◆ **AVAILABLE DATA**
'''
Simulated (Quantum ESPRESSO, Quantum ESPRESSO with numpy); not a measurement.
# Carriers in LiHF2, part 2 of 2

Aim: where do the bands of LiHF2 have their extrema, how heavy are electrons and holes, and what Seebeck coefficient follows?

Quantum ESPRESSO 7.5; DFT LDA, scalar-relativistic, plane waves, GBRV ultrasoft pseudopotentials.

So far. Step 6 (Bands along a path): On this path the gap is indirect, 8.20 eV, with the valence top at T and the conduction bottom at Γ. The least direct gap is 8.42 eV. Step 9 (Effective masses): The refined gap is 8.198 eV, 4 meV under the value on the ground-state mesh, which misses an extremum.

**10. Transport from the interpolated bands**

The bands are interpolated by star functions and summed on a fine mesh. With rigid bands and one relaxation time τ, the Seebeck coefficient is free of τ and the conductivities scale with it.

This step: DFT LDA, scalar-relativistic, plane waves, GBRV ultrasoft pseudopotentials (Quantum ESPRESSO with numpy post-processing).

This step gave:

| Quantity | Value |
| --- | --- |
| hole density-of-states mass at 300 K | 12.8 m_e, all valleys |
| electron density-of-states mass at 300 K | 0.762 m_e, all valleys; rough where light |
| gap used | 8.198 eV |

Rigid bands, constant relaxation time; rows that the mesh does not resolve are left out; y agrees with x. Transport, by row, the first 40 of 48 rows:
'''

◆ **WORK TASK**
Extract the first line above and each line after it up to and including the one with "Quantum ESPRESSO 7.5;", please, exactly and with nothing else.

◆ **RESPONSE AREA**
Simulated (Quantum ESPRESSO, Quantum ESPRESSO with numpy); not a measurement.
# Carriers in LiHF2, part 2 of 2

Aim: where do the bands of LiHF2 have their extrema, how heavy are electrons and holes, and what Seebeck coefficient follows?

Quantum ESPRESSO 7.5; DFT LDA, scalar-relativistic, plane waves, GBRV ultrasoft pseudopotentials.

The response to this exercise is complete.